• [Input data]
:::

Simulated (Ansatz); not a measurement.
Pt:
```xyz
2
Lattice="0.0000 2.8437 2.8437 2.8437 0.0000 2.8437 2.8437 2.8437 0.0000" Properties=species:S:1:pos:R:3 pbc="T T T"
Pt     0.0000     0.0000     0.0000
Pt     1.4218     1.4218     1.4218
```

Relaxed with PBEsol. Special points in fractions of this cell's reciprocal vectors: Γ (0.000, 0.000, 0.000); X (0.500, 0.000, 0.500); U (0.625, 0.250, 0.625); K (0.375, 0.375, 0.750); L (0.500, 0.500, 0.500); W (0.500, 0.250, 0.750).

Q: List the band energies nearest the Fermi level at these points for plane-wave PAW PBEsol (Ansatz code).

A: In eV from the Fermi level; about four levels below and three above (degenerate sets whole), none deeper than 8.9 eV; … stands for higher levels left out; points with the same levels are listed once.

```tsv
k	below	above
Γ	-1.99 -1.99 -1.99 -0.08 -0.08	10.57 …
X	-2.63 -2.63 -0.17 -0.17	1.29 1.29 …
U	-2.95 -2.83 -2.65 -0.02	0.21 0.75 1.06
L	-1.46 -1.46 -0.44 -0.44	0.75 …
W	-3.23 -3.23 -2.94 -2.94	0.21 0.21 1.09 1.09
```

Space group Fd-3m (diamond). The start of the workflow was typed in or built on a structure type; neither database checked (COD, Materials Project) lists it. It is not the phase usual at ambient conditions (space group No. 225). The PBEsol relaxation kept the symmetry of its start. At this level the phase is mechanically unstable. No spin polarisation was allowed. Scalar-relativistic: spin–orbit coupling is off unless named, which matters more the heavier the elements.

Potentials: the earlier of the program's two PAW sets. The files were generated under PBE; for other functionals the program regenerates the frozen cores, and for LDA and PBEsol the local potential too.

:::

• [Assigned task] When you reach the line that contains "Q: List the", stop; output it and every line before it from the start of the data, exactly as written.

• [Expected answer]
Simulated (Ansatz); not a measurement.
Pt:
```xyz
2
Lattice="0.0000 2.8437 2.8437 2.8437 0.0000 2.8437 2.8437 2.8437 0.0000" Properties=species:S:1:pos:R:3 pbc="T T T"
Pt     0.0000     0.0000     0.0000
Pt     1.4218     1.4218     1.4218
```

Relaxed with PBEsol. Special points in fractions of this cell's reciprocal vectors: Γ (0.000, 0.000, 0.000); X (0.500, 0.000, 0.500); U (0.625, 0.250, 0.625); K (0.375, 0.375, 0.750); L (0.500, 0.500, 0.500); W (0.500, 0.250, 0.750).

Q: List the band energies nearest the Fermi level at these points for plane-wave PAW PBEsol (Ansatz code).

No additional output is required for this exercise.